Task item: Between the line containing "(C) constant pressure" and the line containing "(D) pressure from 1350 Torr to 5400 Torr" lies a run of lines; give that run again exactly, with both of those lines, and nothing else from the entries below.

# # # # #

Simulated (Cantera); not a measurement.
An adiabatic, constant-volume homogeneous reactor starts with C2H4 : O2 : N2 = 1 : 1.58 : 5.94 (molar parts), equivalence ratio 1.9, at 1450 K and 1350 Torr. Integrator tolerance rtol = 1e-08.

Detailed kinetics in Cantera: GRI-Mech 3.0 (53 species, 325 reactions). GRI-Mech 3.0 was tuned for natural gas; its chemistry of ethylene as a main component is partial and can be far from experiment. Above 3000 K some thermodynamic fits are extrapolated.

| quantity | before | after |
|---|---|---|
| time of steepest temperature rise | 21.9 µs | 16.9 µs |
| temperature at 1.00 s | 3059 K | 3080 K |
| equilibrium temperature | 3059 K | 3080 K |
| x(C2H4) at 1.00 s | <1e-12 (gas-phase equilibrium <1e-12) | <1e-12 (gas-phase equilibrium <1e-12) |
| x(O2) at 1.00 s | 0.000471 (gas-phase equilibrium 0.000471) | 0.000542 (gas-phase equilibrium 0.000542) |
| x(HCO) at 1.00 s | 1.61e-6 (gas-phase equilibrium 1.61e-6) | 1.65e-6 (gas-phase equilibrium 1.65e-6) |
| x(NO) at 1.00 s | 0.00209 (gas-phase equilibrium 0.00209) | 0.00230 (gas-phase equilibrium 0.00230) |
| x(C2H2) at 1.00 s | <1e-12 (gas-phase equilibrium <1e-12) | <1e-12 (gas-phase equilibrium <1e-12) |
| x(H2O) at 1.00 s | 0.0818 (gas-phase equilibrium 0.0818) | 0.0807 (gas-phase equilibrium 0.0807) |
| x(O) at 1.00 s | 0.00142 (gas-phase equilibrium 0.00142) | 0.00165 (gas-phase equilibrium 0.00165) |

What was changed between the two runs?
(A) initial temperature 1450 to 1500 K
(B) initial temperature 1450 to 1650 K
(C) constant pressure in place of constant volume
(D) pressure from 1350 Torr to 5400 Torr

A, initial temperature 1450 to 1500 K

# # # # #

Your response:
(C) constant pressure in place of constant volume
(D) pressure from 1350 Torr to 5400 Torr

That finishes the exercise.